BEGIN RECORD EXTRACTS

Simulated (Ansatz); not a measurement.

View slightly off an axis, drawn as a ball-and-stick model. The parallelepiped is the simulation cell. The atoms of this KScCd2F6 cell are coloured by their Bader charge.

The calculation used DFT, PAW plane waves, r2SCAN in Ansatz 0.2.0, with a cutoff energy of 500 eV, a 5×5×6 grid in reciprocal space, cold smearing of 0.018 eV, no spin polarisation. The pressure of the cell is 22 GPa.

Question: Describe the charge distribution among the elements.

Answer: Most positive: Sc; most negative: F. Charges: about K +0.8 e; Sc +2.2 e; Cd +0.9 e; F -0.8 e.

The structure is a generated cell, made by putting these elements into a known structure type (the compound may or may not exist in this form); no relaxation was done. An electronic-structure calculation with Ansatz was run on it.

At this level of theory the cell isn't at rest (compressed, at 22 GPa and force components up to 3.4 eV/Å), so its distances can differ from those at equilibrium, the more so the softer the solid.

END RECORD EXTRACTS

Please give the listing above once more, word for word.

* PROBLEM SOLUTION:
Simulated (Ansatz); not a measurement.

View slightly off an axis, drawn as a ball-and-stick model. The parallelepiped is the simulation cell. The atoms of this KScCd2F6 cell are coloured by their Bader charge.

The calculation used DFT, PAW plane waves, r2SCAN in Ansatz 0.2.0, with a cutoff energy of 500 eV, a 5×5×6 grid in reciprocal space, cold smearing of 0.018 eV, no spin polarisation. The pressure of the cell is 22 GPa.

Question: Describe the charge distribution among the elements.

Answer: Most positive: Sc; most negative: F. Charges: about K +0.8 e; Sc +2.2 e; Cd +0.9 e; F -0.8 e.

The structure is a generated cell, made by putting these elements into a known structure type (the compound may or may not exist in this form); no relaxation was done. An electronic-structure calculation with Ansatz was run on it.

At this level of theory the cell isn't at rest (compressed, at 22 GPa and force components up to 3.4 eV/Å), so its distances can differ from those at equilibrium, the more so the softer the solid.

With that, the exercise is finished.